* [Exercise]
Please set down the entire listing exactly.

* [Entries shown]
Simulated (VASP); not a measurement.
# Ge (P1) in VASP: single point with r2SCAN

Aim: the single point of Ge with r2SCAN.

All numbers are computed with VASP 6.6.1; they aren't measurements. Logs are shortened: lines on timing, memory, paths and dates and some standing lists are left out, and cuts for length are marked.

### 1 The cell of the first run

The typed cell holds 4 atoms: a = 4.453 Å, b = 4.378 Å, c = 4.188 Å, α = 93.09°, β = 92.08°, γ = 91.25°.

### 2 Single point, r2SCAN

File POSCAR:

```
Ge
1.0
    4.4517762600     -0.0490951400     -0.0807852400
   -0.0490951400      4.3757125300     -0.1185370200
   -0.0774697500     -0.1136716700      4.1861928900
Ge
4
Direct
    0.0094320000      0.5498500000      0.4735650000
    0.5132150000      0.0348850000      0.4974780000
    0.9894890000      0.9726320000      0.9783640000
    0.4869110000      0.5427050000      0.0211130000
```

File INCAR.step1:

* [Exercise solution]
Simulated (VASP); not a measurement.
# Ge (P1) in VASP: single point with r2SCAN

Aim: the single point of Ge with r2SCAN.

All numbers are computed with VASP 6.6.1; they aren't measurements. Logs are shortened: lines on timing, memory, paths and dates and some standing lists are left out, and cuts for length are marked.

### 1 The cell of the first run

The typed cell holds 4 atoms: a = 4.453 Å, b = 4.378 Å, c = 4.188 Å, α = 93.09°, β = 92.08°, γ = 91.25°.

### 2 Single point, r2SCAN

File POSCAR:

```
Ge
1.0
    4.4517762600     -0.0490951400     -0.0807852400
   -0.0490951400      4.3757125300     -0.1185370200
   -0.0774697500     -0.1136716700      4.1861928900
Ge
4
Direct
    0.0094320000      0.5498500000      0.4735650000
    0.5132150000      0.0348850000      0.4974780000
    0.9894890000      0.9726320000      0.9783640000
    0.4869110000      0.5427050000      0.0211130000
```

File INCAR.step1:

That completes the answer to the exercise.